= = =
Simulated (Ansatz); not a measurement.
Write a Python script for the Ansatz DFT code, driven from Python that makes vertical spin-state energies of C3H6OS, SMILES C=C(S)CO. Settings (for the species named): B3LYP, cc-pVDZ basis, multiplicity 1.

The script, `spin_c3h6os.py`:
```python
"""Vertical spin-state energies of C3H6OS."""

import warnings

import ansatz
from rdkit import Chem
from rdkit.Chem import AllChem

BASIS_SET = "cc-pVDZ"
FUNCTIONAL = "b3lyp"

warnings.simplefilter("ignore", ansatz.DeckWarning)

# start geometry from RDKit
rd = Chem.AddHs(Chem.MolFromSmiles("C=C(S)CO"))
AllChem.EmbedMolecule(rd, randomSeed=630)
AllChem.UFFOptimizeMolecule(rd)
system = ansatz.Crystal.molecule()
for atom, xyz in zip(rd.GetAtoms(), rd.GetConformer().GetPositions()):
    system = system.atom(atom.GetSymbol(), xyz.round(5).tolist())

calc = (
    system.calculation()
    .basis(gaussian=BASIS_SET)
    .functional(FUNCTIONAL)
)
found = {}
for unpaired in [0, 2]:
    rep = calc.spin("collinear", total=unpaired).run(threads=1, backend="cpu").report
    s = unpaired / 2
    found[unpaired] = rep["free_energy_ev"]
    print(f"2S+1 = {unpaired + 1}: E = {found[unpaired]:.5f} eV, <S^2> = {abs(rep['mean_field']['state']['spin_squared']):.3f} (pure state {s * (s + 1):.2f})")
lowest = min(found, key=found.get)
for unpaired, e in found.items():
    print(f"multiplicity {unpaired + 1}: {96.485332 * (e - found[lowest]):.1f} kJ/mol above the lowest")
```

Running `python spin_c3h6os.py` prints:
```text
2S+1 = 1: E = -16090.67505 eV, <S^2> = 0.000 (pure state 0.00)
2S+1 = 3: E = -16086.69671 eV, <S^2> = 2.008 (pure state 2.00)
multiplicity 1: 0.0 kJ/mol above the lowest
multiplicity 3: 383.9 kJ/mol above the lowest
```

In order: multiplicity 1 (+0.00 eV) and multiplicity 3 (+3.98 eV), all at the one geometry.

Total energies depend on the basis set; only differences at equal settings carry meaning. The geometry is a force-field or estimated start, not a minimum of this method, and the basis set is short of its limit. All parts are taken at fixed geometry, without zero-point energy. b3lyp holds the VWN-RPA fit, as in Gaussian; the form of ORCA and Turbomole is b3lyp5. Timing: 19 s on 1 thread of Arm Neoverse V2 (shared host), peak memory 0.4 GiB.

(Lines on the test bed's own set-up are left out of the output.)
= = =

EXERCISE: Reproduce exactly, and only, the lines from the start of the entries through the one that contains "In order: multiplicity".

RESPONSE AREA:
Simulated (Ansatz); not a measurement.
Write a Python script for the Ansatz DFT code, driven from Python that makes vertical spin-state energies of C3H6OS, SMILES C=C(S)CO. Settings (for the species named): B3LYP, cc-pVDZ basis, multiplicity 1.

The script, `spin_c3h6os.py`:
```python
"""Vertical spin-state energies of C3H6OS."""

import warnings

import ansatz
from rdkit import Chem
from rdkit.Chem import AllChem

BASIS_SET = "cc-pVDZ"
FUNCTIONAL = "b3lyp"

warnings.simplefilter("ignore", ansatz.DeckWarning)

# start geometry from RDKit
rd = Chem.AddHs(Chem.MolFromSmiles("C=C(S)CO"))
AllChem.EmbedMolecule(rd, randomSeed=630)
AllChem.UFFOptimizeMolecule(rd)
system = ansatz.Crystal.molecule()
for atom, xyz in zip(rd.GetAtoms(), rd.GetConformer().GetPositions()):
    system = system.atom(atom.GetSymbol(), xyz.round(5).tolist())

calc = (
    system.calculation()
    .basis(gaussian=BASIS_SET)
    .functional(FUNCTIONAL)
)
found = {}
for unpaired in [0, 2]:
    rep = calc.spin("collinear", total=unpaired).run(threads=1, backend="cpu").report
    s = unpaired / 2
    found[unpaired] = rep["free_energy_ev"]
    print(f"2S+1 = {unpaired + 1}: E = {found[unpaired]:.5f} eV, <S^2> = {abs(rep['mean_field']['state']['spin_squared']):.3f} (pure state {s * (s + 1):.2f})")
lowest = min(found, key=found.get)
for unpaired, e in found.items():
    print(f"multiplicity {unpaired + 1}: {96.485332 * (e - found[lowest]):.1f} kJ/mol above the lowest")
```

Running `python spin_c3h6os.py` prints:
```text
2S+1 = 1: E = -16090.67505 eV, <S^2> = 0.000 (pure state 0.00)
2S+1 = 3: E = -16086.69671 eV, <S^2> = 2.008 (pure state 2.00)
multiplicity 1: 0.0 kJ/mol above the lowest
multiplicity 3: 383.9 kJ/mol above the lowest
```

In order: multiplicity 1 (+0.00 eV) and multiplicity 3 (+3.98 eV), all at the one geometry.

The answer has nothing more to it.